-----

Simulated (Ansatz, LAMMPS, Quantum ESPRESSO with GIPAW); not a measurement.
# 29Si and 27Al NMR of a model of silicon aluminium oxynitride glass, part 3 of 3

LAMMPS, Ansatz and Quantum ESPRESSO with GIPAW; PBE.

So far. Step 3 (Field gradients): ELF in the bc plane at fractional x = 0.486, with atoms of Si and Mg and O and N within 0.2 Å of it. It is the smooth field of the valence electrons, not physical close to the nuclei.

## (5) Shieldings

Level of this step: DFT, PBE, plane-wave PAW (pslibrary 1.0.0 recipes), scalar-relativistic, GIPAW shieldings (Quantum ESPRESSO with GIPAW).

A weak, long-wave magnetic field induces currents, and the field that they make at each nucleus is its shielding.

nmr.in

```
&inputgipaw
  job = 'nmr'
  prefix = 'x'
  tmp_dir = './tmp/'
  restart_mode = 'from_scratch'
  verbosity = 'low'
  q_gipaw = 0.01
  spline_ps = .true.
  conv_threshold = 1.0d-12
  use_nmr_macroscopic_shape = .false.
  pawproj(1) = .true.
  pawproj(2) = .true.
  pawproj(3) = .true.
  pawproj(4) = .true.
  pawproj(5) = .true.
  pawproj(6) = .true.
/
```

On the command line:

-----

■ **ASSIGNMENT**: Exactly as written, output all of the entries.

■ **EXERCISE ANSWER**:
Simulated (Ansatz, LAMMPS, Quantum ESPRESSO with GIPAW); not a measurement.
# 29Si and 27Al NMR of a model of silicon aluminium oxynitride glass, part 3 of 3

LAMMPS, Ansatz and Quantum ESPRESSO with GIPAW; PBE.

So far. Step 3 (Field gradients): ELF in the bc plane at fractional x = 0.486, with atoms of Si and Mg and O and N within 0.2 Å of it. It is the smooth field of the valence electrons, not physical close to the nuclei.

## (5) Shieldings

Level of this step: DFT, PBE, plane-wave PAW (pslibrary 1.0.0 recipes), scalar-relativistic, GIPAW shieldings (Quantum ESPRESSO with GIPAW).

A weak, long-wave magnetic field induces currents, and the field that they make at each nucleus is its shielding.

nmr.in

```
&inputgipaw
  job = 'nmr'
  prefix = 'x'
  tmp_dir = './tmp/'
  restart_mode = 'from_scratch'
  verbosity = 'low'
  q_gipaw = 0.01
  spline_ps = .true.
  conv_threshold = 1.0d-12
  use_nmr_macroscopic_shape = .false.
  pawproj(1) = .true.
  pawproj(2) = .true.
  pawproj(3) = .true.
  pawproj(4) = .true.
  pawproj(5) = .true.
  pawproj(6) = .true.
/
```

On the command line:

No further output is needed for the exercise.